+++++
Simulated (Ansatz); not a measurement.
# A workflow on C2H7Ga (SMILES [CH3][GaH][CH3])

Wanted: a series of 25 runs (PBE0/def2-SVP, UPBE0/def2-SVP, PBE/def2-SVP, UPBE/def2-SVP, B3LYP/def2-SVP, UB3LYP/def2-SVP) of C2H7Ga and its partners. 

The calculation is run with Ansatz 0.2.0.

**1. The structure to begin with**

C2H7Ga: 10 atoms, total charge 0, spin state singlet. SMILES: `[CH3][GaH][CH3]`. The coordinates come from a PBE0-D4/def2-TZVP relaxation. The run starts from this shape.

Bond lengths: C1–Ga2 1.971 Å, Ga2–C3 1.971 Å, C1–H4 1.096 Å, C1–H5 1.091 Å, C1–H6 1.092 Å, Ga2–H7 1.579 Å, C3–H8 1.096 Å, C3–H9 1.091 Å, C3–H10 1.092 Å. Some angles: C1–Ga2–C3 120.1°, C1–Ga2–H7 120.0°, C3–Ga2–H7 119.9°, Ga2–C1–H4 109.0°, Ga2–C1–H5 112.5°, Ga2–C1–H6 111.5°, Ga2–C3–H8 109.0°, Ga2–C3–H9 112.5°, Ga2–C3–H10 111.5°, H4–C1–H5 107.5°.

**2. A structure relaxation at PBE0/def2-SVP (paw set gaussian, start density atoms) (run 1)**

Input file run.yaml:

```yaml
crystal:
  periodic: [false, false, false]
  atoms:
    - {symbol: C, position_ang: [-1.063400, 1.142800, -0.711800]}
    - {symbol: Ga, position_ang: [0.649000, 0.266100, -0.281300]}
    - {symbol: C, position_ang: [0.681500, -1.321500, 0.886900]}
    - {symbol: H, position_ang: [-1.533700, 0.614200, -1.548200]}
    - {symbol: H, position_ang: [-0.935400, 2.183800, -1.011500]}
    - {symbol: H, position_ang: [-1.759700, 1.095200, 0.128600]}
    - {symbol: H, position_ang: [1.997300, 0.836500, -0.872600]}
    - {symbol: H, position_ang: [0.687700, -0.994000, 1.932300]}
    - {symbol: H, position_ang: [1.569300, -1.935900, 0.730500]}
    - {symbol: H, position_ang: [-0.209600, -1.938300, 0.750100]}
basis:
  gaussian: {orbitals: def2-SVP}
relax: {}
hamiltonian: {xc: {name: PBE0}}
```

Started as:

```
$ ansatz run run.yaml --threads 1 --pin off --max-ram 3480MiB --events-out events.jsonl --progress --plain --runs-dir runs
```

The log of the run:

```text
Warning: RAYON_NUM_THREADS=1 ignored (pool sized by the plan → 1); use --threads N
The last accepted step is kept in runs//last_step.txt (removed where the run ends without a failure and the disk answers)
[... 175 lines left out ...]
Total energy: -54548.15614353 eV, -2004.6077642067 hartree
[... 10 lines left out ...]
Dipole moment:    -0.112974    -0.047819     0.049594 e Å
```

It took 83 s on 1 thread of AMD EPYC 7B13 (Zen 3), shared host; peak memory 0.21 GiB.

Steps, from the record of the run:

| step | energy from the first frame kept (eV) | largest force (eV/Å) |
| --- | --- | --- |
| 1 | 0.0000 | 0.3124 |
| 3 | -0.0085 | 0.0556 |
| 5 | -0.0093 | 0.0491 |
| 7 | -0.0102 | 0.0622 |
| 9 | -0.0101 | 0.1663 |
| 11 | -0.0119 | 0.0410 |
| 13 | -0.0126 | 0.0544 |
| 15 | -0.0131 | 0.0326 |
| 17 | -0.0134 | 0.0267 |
+++++

Reproduce the listing word for word from its first line up to and including the line with "to begin with**". Give no other lines.

Simulated (Ansatz); not a measurement.
# A workflow on C2H7Ga (SMILES [CH3][GaH][CH3])

Wanted: a series of 25 runs (PBE0/def2-SVP, UPBE0/def2-SVP, PBE/def2-SVP, UPBE/def2-SVP, B3LYP/def2-SVP, UB3LYP/def2-SVP) of C2H7Ga and its partners. 

The calculation is run with Ansatz 0.2.0.

**1. The structure to begin with**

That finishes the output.